** Provided information follows **
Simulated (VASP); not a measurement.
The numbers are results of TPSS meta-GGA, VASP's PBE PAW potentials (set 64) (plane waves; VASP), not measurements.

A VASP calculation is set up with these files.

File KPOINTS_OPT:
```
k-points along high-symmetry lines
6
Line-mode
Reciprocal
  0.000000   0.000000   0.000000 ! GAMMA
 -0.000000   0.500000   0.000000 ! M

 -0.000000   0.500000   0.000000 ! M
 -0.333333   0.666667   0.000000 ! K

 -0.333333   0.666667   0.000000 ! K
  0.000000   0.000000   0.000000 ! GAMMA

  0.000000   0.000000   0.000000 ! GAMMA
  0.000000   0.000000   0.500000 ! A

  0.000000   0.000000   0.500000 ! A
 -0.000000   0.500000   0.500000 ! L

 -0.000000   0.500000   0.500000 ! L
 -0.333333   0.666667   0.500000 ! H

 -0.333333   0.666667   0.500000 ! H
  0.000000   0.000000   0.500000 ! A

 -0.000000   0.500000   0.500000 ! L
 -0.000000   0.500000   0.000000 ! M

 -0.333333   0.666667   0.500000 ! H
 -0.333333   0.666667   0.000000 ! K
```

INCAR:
** End of Provided information **

Every single entry is to be retyped exactly.

Simulated (VASP); not a measurement.
The numbers are results of TPSS meta-GGA, VASP's PBE PAW potentials (set 64) (plane waves; VASP), not measurements.

A VASP calculation is set up with these files.

File KPOINTS_OPT:
```
k-points along high-symmetry lines
6
Line-mode
Reciprocal
  0.000000   0.000000   0.000000 ! GAMMA
 -0.000000   0.500000   0.000000 ! M

 -0.000000   0.500000   0.000000 ! M
 -0.333333   0.666667   0.000000 ! K

 -0.333333   0.666667   0.000000 ! K
  0.000000   0.000000   0.000000 ! GAMMA

  0.000000   0.000000   0.000000 ! GAMMA
  0.000000   0.000000   0.500000 ! A

  0.000000   0.000000   0.500000 ! A
 -0.000000   0.500000   0.500000 ! L

 -0.000000   0.500000   0.500000 ! L
 -0.333333   0.666667   0.500000 ! H

 -0.333333   0.666667   0.500000 ! H
  0.000000   0.000000   0.500000 ! A

 -0.000000   0.500000   0.500000 ! L
 -0.000000   0.500000   0.000000 ! M

 -0.333333   0.666667   0.500000 ! H
 -0.333333   0.666667   0.000000 ! K
```

INCAR:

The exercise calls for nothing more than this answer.